Set down the full listing that follows, word for word.

Material shown START
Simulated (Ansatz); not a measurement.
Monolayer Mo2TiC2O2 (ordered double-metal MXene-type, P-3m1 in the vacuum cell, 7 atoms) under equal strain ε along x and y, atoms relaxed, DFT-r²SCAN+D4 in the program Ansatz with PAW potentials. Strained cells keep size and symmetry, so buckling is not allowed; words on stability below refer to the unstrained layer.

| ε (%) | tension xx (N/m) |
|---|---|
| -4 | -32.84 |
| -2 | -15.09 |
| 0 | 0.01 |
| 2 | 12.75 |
Material shown END

◆ Answer area
Simulated (Ansatz); not a measurement.
Monolayer Mo2TiC2O2 (ordered double-metal MXene-type, P-3m1 in the vacuum cell, 7 atoms) under equal strain ε along x and y, atoms relaxed, DFT-r²SCAN+D4 in the program Ansatz with PAW potentials. Strained cells keep size and symmetry, so buckling is not allowed; words on stability below refer to the unstrained layer.

| ε (%) | tension xx (N/m) |
|---|---|
| -4 | -32.84 |
| -2 | -15.09 |
| 0 | 0.01 |
| 2 | 12.75 |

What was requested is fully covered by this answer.